◇ ◇ ◇ ◇ ◇

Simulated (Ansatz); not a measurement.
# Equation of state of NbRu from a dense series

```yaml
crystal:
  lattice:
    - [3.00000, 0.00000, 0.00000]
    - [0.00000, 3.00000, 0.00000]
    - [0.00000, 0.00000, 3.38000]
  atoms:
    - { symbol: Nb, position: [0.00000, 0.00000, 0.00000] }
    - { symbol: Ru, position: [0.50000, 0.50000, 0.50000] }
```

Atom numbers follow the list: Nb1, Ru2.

◇ ◇ ◇ ◇ ◇

BRIEF
Transcribe the entire listing above.

TASK RESULT
Simulated (Ansatz); not a measurement.
# Equation of state of NbRu from a dense series

```yaml
crystal:
  lattice:
    - [3.00000, 0.00000, 0.00000]
    - [0.00000, 3.00000, 0.00000]
    - [0.00000, 0.00000, 3.38000]
  atoms:
    - { symbol: Nb, position: [0.00000, 0.00000, 0.00000] }
    - { symbol: Ru, position: [0.50000, 0.50000, 0.50000] }
```

Atom numbers follow the list: Nb1, Ru2.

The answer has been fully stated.